Requirement | Return every line of the data exactly as it appears.

Information given |
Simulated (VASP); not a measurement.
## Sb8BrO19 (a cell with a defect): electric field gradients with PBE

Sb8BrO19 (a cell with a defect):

Answer space |
Simulated (VASP); not a measurement.
## Sb8BrO19 (a cell with a defect): electric field gradients with PBE

Sb8BrO19 (a cell with a defect):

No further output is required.